◇ ◇ ◇
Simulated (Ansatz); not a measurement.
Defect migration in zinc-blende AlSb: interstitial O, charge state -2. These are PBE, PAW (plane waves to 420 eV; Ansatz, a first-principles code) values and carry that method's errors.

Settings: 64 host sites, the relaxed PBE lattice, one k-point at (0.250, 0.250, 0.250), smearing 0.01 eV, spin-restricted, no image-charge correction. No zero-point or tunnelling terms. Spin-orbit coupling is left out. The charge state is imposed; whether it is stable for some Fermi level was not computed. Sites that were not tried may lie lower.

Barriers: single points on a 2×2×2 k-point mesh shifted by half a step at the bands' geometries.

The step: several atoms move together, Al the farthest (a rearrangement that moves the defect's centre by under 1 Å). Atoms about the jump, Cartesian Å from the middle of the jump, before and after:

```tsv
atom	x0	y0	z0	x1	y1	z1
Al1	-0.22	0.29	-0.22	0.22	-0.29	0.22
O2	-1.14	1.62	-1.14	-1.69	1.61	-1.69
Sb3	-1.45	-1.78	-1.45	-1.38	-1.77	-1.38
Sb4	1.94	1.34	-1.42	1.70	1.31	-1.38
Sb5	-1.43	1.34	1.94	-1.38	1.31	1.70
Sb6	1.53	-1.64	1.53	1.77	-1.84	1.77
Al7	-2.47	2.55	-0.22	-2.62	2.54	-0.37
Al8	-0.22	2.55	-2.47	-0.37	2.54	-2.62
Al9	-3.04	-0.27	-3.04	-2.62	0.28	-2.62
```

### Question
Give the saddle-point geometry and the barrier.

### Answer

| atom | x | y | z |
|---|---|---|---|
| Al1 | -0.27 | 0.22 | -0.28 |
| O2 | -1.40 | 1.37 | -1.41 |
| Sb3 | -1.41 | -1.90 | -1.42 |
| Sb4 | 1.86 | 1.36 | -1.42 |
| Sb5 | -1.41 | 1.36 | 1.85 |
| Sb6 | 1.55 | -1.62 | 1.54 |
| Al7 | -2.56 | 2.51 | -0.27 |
◇ ◇ ◇

#### Work task
Write out the listing exactly from its first line to the line containing "Defect migration in". Both of those lines belong in the answer.

#### Task output
Simulated (Ansatz); not a measurement.
Defect migration in zinc-blende AlSb: interstitial O, charge state -2. These are PBE, PAW (plane waves to 420 eV; Ansatz, a first-principles code) values and carry that method's errors.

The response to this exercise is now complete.